▶ Work request: The lines from the start of the records through the one containing "12 | 5.89 |" are to be transcribed exactly, and nothing else.

▶ Listed records:
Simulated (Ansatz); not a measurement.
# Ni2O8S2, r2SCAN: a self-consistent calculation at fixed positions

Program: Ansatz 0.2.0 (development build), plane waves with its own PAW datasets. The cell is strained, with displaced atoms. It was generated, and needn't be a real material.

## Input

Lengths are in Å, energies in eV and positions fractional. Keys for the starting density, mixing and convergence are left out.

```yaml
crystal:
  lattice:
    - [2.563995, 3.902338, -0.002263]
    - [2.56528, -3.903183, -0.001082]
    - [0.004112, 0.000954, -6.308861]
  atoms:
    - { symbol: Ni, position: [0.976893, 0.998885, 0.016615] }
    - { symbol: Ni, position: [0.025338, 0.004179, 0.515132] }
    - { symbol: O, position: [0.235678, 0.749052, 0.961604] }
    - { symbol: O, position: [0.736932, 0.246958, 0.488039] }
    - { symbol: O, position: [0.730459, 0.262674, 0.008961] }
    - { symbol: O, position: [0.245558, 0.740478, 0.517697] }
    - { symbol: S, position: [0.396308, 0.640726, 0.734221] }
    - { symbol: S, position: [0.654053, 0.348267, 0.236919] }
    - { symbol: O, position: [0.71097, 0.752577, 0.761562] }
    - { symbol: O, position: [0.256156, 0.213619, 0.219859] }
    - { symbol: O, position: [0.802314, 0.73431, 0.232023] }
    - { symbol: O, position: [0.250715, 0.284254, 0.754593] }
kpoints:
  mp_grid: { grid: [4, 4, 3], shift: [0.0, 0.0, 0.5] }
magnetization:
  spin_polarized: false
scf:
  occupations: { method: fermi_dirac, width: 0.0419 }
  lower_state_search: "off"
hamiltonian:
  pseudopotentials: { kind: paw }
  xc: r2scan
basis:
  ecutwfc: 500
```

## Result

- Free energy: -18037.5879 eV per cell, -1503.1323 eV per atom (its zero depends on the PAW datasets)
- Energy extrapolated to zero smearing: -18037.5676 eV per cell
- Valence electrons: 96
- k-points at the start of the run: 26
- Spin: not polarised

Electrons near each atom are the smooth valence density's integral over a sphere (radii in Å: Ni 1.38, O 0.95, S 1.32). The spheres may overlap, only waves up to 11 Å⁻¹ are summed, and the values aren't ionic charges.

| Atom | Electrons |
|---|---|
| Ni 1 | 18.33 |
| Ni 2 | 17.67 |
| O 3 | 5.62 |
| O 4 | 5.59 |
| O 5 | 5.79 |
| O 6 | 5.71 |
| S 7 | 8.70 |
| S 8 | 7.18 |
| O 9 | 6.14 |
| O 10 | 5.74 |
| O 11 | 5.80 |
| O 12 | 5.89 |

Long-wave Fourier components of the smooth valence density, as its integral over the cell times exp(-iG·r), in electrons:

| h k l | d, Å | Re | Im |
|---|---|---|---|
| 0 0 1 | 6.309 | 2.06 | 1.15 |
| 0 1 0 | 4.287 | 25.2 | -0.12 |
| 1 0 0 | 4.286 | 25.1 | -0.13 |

▶ Exercise output:
Simulated (Ansatz); not a measurement.
# Ni2O8S2, r2SCAN: a self-consistent calculation at fixed positions

Program: Ansatz 0.2.0 (development build), plane waves with its own PAW datasets. The cell is strained, with displaced atoms. It was generated, and needn't be a real material.

## Input

Lengths are in Å, energies in eV and positions fractional. Keys for the starting density, mixing and convergence are left out.

```yaml
crystal:
  lattice:
    - [2.563995, 3.902338, -0.002263]
    - [2.56528, -3.903183, -0.001082]
    - [0.004112, 0.000954, -6.308861]
  atoms:
    - { symbol: Ni, position: [0.976893, 0.998885, 0.016615] }
    - { symbol: Ni, position: [0.025338, 0.004179, 0.515132] }
    - { symbol: O, position: [0.235678, 0.749052, 0.961604] }
    - { symbol: O, position: [0.736932, 0.246958, 0.488039] }
    - { symbol: O, position: [0.730459, 0.262674, 0.008961] }
    - { symbol: O, position: [0.245558, 0.740478, 0.517697] }
    - { symbol: S, position: [0.396308, 0.640726, 0.734221] }
    - { symbol: S, position: [0.654053, 0.348267, 0.236919] }
    - { symbol: O, position: [0.71097, 0.752577, 0.761562] }
    - { symbol: O, position: [0.256156, 0.213619, 0.219859] }
    - { symbol: O, position: [0.802314, 0.73431, 0.232023] }
    - { symbol: O, position: [0.250715, 0.284254, 0.754593] }
kpoints:
  mp_grid: { grid: [4, 4, 3], shift: [0.0, 0.0, 0.5] }
magnetization:
  spin_polarized: false
scf:
  occupations: { method: fermi_dirac, width: 0.0419 }
  lower_state_search: "off"
hamiltonian:
  pseudopotentials: { kind: paw }
  xc: r2scan
basis:
  ecutwfc: 500
```

## Result

- Free energy: -18037.5879 eV per cell, -1503.1323 eV per atom (its zero depends on the PAW datasets)
- Energy extrapolated to zero smearing: -18037.5676 eV per cell
- Valence electrons: 96
- k-points at the start of the run: 26
- Spin: not polarised

Electrons near each atom are the smooth valence density's integral over a sphere (radii in Å: Ni 1.38, O 0.95, S 1.32). The spheres may overlap, only waves up to 11 Å⁻¹ are summed, and the values aren't ionic charges.

| Atom | Electrons |
|---|---|
| Ni 1 | 18.33 |
| Ni 2 | 17.67 |
| O 3 | 5.62 |
| O 4 | 5.59 |
| O 5 | 5.79 |
| O 6 | 5.71 |
| S 7 | 8.70 |
| S 8 | 7.18 |
| O 9 | 6.14 |
| O 10 | 5.74 |
| O 11 | 5.80 |
| O 12 | 5.89 |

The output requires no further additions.